* **DATASET CONTENT**:
________________
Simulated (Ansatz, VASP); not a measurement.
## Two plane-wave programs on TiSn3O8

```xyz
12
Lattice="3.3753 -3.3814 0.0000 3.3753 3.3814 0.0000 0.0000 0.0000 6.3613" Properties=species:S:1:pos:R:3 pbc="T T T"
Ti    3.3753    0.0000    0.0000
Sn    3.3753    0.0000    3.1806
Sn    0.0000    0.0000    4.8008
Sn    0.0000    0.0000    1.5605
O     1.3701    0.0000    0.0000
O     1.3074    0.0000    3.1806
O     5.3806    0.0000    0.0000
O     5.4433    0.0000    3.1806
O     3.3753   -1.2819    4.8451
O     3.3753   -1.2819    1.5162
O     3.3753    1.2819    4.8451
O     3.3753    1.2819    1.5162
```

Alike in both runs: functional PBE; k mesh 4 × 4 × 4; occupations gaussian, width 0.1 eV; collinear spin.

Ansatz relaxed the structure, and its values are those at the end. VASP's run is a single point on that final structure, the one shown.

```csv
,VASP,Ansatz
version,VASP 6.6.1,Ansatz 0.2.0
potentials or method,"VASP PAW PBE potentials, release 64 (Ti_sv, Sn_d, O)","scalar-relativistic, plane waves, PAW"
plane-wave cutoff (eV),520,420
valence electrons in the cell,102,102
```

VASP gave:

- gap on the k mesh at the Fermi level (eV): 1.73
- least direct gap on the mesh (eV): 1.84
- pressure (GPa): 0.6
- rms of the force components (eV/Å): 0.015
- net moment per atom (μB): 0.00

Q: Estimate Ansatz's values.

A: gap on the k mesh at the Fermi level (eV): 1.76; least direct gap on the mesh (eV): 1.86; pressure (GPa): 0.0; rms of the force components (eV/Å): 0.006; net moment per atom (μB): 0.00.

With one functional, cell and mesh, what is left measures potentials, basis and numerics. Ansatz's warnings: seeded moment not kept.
________________

* **REQUIRED ACTION**:
Beginning with the line containing "Ansatz relaxed the" in the material above, copy every line exactly until you have copied the line containing "A: gap on the".

* **YOUR RESPONSE**:
Ansatz relaxed the structure, and its values are those at the end. VASP's run is a single point on that final structure, the one shown.

```csv
,VASP,Ansatz
version,VASP 6.6.1,Ansatz 0.2.0
potentials or method,"VASP PAW PBE potentials, release 64 (Ti_sv, Sn_d, O)","scalar-relativistic, plane waves, PAW"
plane-wave cutoff (eV),520,420
valence electrons in the cell,102,102
```

VASP gave:

- gap on the k mesh at the Fermi level (eV): 1.73
- least direct gap on the mesh (eV): 1.84
- pressure (GPa): 0.6
- rms of the force components (eV/Å): 0.015
- net moment per atom (μB): 0.00

Q: Estimate Ansatz's values.

A: gap on the k mesh at the Fermi level (eV): 1.76; least direct gap on the mesh (eV): 1.86; pressure (GPa): 0.0; rms of the force components (eV/Å): 0.006; net moment per atom (μB): 0.00.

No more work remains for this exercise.